WORK ORDER: All of the data is to be printed again exactly as it appears.

DATA SUPPLIED:
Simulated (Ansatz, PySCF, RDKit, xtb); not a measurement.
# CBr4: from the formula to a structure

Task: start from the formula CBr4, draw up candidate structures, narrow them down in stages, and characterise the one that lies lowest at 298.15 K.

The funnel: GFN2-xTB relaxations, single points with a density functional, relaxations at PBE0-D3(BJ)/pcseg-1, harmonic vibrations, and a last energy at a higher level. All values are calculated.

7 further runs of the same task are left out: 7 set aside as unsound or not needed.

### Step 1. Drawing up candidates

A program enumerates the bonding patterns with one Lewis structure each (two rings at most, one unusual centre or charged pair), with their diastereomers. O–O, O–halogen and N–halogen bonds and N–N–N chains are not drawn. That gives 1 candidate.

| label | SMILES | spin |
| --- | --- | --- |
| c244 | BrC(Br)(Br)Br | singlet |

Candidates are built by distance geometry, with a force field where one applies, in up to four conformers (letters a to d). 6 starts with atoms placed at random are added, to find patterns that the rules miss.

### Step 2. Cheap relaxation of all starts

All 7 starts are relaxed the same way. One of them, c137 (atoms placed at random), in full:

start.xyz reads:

RESPONSE BOX:
Simulated (Ansatz, PySCF, RDKit, xtb); not a measurement.
# CBr4: from the formula to a structure

Task: start from the formula CBr4, draw up candidate structures, narrow them down in stages, and characterise the one that lies lowest at 298.15 K.

The funnel: GFN2-xTB relaxations, single points with a density functional, relaxations at PBE0-D3(BJ)/pcseg-1, harmonic vibrations, and a last energy at a higher level. All values are calculated.

7 further runs of the same task are left out: 7 set aside as unsound or not needed.

### Step 1. Drawing up candidates

A program enumerates the bonding patterns with one Lewis structure each (two rings at most, one unusual centre or charged pair), with their diastereomers. O–O, O–halogen and N–halogen bonds and N–N–N chains are not drawn. That gives 1 candidate.

| label | SMILES | spin |
| --- | --- | --- |
| c244 | BrC(Br)(Br)Br | singlet |

Candidates are built by distance geometry, with a force field where one applies, in up to four conformers (letters a to d). 6 starts with atoms placed at random are added, to find patterns that the rules miss.

### Step 2. Cheap relaxation of all starts

All 7 starts are relaxed the same way. One of them, c137 (atoms placed at random), in full:

start.xyz reads:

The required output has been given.